INFORMATION PROVIDED |
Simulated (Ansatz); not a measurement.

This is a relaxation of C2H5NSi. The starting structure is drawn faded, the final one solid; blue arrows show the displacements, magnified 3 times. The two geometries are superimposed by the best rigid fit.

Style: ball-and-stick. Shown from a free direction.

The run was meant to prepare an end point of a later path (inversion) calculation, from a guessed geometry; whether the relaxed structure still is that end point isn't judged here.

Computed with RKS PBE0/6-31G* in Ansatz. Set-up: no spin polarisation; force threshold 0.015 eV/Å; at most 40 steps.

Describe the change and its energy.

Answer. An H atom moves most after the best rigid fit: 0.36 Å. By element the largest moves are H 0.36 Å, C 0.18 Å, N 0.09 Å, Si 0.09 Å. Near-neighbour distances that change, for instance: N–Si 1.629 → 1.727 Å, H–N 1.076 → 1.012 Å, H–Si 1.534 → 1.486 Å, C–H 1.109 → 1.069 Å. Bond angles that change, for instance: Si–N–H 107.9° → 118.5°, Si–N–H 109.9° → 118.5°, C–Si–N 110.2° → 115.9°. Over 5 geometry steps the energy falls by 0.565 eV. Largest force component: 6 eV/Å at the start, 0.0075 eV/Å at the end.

ACTIVITY |
I'd like the lines above from the one with "This is a relaxation" up to and including the one with "Describe the change and its energy." copied exactly, with no other lines.

TASK SOLUTION |
This is a relaxation of C2H5NSi. The starting structure is drawn faded, the final one solid; blue arrows show the displacements, magnified 3 times. The two geometries are superimposed by the best rigid fit.

Style: ball-and-stick. Shown from a free direction.

The run was meant to prepare an end point of a later path (inversion) calculation, from a guessed geometry; whether the relaxed structure still is that end point isn't judged here.

Computed with RKS PBE0/6-31G* in Ansatz. Set-up: no spin polarisation; force threshold 0.015 eV/Å; at most 40 steps.

Describe the change and its energy.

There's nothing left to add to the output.